----- Provided information -----

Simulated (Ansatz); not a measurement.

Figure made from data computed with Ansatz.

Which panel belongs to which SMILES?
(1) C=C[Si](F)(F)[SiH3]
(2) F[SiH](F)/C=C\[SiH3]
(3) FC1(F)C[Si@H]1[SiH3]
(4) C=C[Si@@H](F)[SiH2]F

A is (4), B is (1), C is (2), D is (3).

-----

Work order: Exact transcription of the listing is needed, with no line left out.

Task answer:
Simulated (Ansatz); not a measurement.

Figure made from data computed with Ansatz.

Which panel belongs to which SMILES?
(1) C=C[Si](F)(F)[SiH3]
(2) F[SiH](F)/C=C\[SiH3]
(3) FC1(F)C[Si@H]1[SiH3]
(4) C=C[Si@@H](F)[SiH2]F

A is (4), B is (1), C is (2), D is (3).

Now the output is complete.